**Dataset extract:**
......
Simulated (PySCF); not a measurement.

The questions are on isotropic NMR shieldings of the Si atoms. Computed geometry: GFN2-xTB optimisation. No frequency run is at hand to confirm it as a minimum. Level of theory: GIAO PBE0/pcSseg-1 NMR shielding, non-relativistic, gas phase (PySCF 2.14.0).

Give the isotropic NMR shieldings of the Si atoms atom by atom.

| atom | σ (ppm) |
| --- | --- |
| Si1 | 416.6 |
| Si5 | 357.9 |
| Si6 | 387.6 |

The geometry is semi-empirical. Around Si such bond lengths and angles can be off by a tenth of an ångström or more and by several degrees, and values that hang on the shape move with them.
......

**Work item:**
The lines from the top of the data above down to the line containing "atom | σ (ppm) |" are to be copied exactly; no other line should appear.

**Exercise solution:**
Simulated (PySCF); not a measurement.

The questions are on isotropic NMR shieldings of the Si atoms. Computed geometry: GFN2-xTB optimisation. No frequency run is at hand to confirm it as a minimum. Level of theory: GIAO PBE0/pcSseg-1 NMR shielding, non-relativistic, gas phase (PySCF 2.14.0).

Give the isotropic NMR shieldings of the Si atoms atom by atom.

| atom | σ (ppm) |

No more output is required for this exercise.